__________________________________________________

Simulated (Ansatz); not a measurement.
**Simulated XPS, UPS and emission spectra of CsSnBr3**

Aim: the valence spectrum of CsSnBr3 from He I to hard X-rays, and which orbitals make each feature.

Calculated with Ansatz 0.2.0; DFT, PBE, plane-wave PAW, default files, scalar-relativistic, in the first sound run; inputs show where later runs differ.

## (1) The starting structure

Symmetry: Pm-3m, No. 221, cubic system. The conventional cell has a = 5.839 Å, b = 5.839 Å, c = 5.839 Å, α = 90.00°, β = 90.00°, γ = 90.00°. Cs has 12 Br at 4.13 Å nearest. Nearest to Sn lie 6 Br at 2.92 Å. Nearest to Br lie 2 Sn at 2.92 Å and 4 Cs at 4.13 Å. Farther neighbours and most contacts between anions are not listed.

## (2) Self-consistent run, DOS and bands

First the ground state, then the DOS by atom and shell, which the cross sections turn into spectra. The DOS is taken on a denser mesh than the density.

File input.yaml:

__________________________________________________

_WORK TASK_
Exactly repeat the lines above, from the opening line through the one with "First the ground", and include nothing else.

_EXPECTED ANSWER_
Simulated (Ansatz); not a measurement.
**Simulated XPS, UPS and emission spectra of CsSnBr3**

Aim: the valence spectrum of CsSnBr3 from He I to hard X-rays, and which orbitals make each feature.

Calculated with Ansatz 0.2.0; DFT, PBE, plane-wave PAW, default files, scalar-relativistic, in the first sound run; inputs show where later runs differ.

## (1) The starting structure

Symmetry: Pm-3m, No. 221, cubic system. The conventional cell has a = 5.839 Å, b = 5.839 Å, c = 5.839 Å, α = 90.00°, β = 90.00°, γ = 90.00°. Cs has 12 Br at 4.13 Å nearest. Nearest to Sn lie 6 Br at 2.92 Å. Nearest to Br lie 2 Sn at 2.92 Å and 4 Cs at 4.13 Å. Farther neighbours and most contacts between anions are not listed.

## (2) Self-consistent run, DOS and bands

First the ground state, then the DOS by atom and shell, which the cross sections turn into spectra. The DOS is taken on a denser mesh than the density.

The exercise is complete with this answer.